* [DATA LISTING]
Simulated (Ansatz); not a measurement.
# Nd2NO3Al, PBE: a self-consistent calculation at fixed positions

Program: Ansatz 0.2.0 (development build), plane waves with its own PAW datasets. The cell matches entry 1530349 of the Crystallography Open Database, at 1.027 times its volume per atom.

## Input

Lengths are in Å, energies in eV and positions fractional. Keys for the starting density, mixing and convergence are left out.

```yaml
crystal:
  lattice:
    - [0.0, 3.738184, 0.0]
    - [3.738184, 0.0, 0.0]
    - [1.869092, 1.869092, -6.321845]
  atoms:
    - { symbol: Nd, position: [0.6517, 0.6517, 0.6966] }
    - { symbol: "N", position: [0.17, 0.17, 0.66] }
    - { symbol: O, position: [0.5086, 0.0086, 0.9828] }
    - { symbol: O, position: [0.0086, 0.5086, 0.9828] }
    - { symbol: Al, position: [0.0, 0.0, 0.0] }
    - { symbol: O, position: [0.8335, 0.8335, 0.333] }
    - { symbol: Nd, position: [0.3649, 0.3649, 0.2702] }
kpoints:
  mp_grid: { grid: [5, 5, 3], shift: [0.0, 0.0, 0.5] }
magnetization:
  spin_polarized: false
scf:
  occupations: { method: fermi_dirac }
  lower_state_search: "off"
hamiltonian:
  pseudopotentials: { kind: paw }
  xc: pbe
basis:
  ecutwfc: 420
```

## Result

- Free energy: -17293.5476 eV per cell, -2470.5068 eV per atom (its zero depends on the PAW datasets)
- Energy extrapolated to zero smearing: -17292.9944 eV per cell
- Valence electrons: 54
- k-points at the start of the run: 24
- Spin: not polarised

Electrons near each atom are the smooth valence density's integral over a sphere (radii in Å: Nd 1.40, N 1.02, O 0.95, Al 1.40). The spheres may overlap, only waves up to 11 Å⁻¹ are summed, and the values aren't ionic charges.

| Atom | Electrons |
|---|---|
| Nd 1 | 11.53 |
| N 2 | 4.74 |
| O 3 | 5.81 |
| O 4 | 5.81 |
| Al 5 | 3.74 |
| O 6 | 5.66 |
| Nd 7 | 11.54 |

* [ACTIVITY] What are the lines above, starting at the one with "O 4 | 5.81 |" and ending at the one with "O 6 | 5.66 |"? Give them again exactly, and only them.

* [EXERCISE RESPONSE]
| O 4 | 5.81 |
| Al 5 | 3.74 |
| O 6 | 5.66 |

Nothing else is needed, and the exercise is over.